→ **GIVEN INFORMATION**:
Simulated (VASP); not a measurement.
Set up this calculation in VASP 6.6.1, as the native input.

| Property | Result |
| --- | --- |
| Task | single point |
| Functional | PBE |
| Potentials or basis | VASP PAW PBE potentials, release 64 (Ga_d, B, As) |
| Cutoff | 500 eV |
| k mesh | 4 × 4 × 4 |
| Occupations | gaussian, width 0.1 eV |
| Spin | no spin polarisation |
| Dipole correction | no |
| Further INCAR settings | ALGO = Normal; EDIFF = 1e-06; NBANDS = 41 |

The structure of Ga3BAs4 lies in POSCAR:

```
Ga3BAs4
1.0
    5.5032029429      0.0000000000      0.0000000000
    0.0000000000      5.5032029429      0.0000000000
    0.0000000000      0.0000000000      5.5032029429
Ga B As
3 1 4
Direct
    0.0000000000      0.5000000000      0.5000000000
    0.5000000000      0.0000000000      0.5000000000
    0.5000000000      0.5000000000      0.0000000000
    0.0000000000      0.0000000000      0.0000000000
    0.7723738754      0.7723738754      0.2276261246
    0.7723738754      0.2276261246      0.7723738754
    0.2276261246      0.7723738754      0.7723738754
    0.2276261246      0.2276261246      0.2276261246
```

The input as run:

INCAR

→ **EXERCISE**: Reproduce the records above word for word.

→ **WORKED SOLUTION**:
Simulated (VASP); not a measurement.
Set up this calculation in VASP 6.6.1, as the native input.

| Property | Result |
| --- | --- |
| Task | single point |
| Functional | PBE |
| Potentials or basis | VASP PAW PBE potentials, release 64 (Ga_d, B, As) |
| Cutoff | 500 eV |
| k mesh | 4 × 4 × 4 |
| Occupations | gaussian, width 0.1 eV |
| Spin | no spin polarisation |
| Dipole correction | no |
| Further INCAR settings | ALGO = Normal; EDIFF = 1e-06; NBANDS = 41 |

The structure of Ga3BAs4 lies in POSCAR:

```
Ga3BAs4
1.0
    5.5032029429      0.0000000000      0.0000000000
    0.0000000000      5.5032029429      0.0000000000
    0.0000000000      0.0000000000      5.5032029429
Ga B As
3 1 4
Direct
    0.0000000000      0.5000000000      0.5000000000
    0.5000000000      0.0000000000      0.5000000000
    0.5000000000      0.5000000000      0.0000000000
    0.0000000000      0.0000000000      0.0000000000
    0.7723738754      0.7723738754      0.2276261246
    0.7723738754      0.2276261246      0.7723738754
    0.2276261246      0.7723738754      0.7723738754
    0.2276261246      0.2276261246      0.2276261246
```

The input as run:

INCAR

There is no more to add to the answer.